## Available data
______

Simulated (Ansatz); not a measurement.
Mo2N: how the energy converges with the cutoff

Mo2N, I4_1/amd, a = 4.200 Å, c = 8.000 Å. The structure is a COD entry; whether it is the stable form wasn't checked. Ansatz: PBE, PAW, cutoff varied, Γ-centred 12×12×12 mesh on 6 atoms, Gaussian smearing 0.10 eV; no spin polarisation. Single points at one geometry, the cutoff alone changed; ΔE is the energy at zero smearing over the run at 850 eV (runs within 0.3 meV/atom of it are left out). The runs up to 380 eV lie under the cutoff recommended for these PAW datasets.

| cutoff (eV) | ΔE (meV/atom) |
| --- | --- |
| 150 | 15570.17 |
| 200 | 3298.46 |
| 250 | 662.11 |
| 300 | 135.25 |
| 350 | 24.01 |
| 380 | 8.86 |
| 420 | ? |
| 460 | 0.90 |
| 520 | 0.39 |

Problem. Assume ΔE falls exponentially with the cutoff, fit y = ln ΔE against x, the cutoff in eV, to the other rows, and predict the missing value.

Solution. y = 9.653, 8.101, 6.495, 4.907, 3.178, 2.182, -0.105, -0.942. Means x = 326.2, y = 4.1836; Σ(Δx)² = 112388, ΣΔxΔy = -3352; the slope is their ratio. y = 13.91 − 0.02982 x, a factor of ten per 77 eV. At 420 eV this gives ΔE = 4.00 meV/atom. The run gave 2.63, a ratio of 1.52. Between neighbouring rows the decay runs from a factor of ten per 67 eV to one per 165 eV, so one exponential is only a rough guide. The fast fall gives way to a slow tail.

______

## Brief
All lines in the listing above between the line with "Mo2N, I4_1/amd, a" and the line with "520 | 0.39 |", inclusive, should be set down exactly, and no line outside that range.

## Reply
Mo2N, I4_1/amd, a = 4.200 Å, c = 8.000 Å. The structure is a COD entry; whether it is the stable form wasn't checked. Ansatz: PBE, PAW, cutoff varied, Γ-centred 12×12×12 mesh on 6 atoms, Gaussian smearing 0.10 eV; no spin polarisation. Single points at one geometry, the cutoff alone changed; ΔE is the energy at zero smearing over the run at 850 eV (runs within 0.3 meV/atom of it are left out). The runs up to 380 eV lie under the cutoff recommended for these PAW datasets.

| cutoff (eV) | ΔE (meV/atom) |
| --- | --- |
| 150 | 15570.17 |
| 200 | 3298.46 |
| 250 | 662.11 |
| 300 | 135.25 |
| 350 | 24.01 |
| 380 | 8.86 |
| 420 | ? |
| 460 | 0.90 |
| 520 | 0.39 |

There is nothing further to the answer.